| Required action |
Output the records exactly, with no line skipped.

══ Information supplied

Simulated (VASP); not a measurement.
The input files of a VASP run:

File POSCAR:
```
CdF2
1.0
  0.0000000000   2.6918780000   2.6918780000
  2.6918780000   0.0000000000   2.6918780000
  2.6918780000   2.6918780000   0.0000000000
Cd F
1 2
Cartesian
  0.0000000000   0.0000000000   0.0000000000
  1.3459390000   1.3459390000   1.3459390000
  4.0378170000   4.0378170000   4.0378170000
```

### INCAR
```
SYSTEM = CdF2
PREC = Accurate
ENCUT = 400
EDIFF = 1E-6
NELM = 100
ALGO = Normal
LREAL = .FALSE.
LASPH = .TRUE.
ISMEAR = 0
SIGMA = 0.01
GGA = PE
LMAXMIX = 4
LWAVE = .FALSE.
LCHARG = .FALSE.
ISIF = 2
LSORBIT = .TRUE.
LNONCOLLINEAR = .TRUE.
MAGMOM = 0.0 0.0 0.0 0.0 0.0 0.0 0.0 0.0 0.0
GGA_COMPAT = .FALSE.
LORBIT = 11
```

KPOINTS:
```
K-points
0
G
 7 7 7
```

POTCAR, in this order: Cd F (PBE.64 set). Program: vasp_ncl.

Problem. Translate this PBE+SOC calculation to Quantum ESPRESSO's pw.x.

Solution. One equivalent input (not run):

════

| Expected answer |
Simulated (VASP); not a measurement.
The input files of a VASP run:

File POSCAR:
```
CdF2
1.0
  0.0000000000   2.6918780000   2.6918780000
  2.6918780000   0.0000000000   2.6918780000
  2.6918780000   2.6918780000   0.0000000000
Cd F
1 2
Cartesian
  0.0000000000   0.0000000000   0.0000000000
  1.3459390000   1.3459390000   1.3459390000
  4.0378170000   4.0378170000   4.0378170000
```

### INCAR
```
SYSTEM = CdF2
PREC = Accurate
ENCUT = 400
EDIFF = 1E-6
NELM = 100
ALGO = Normal
LREAL = .FALSE.
LASPH = .TRUE.
ISMEAR = 0
SIGMA = 0.01
GGA = PE
LMAXMIX = 4
LWAVE = .FALSE.
LCHARG = .FALSE.
ISIF = 2
LSORBIT = .TRUE.
LNONCOLLINEAR = .TRUE.
MAGMOM = 0.0 0.0 0.0 0.0 0.0 0.0 0.0 0.0 0.0
GGA_COMPAT = .FALSE.
LORBIT = 11
```

KPOINTS:
```
K-points
0
G
 7 7 7
```

POTCAR, in this order: Cd F (PBE.64 set). Program: vasp_ncl.

Problem. Translate this PBE+SOC calculation to Quantum ESPRESSO's pw.x.

Solution. One equivalent input (not run):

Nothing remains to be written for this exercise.